> [ENTRIES SHOWN]

=== Section Start ===

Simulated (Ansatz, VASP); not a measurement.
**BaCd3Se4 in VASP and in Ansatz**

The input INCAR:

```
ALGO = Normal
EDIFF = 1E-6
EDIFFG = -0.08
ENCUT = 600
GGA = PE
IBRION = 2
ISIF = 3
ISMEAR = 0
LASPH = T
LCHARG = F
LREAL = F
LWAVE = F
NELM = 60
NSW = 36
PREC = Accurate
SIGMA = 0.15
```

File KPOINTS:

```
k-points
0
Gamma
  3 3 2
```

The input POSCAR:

=== Section End ===

> [EXERCISE] Write out every record, exactly as written.

> [RESPONSE AREA]
Simulated (Ansatz, VASP); not a measurement.
**BaCd3Se4 in VASP and in Ansatz**

The input INCAR:

```
ALGO = Normal
EDIFF = 1E-6
EDIFFG = -0.08
ENCUT = 600
GGA = PE
IBRION = 2
ISIF = 3
ISMEAR = 0
LASPH = T
LCHARG = F
LREAL = F
LWAVE = F
NELM = 60
NSW = 36
PREC = Accurate
SIGMA = 0.15
```

File KPOINTS:

```
k-points
0
Gamma
  3 3 2
```

The input POSCAR:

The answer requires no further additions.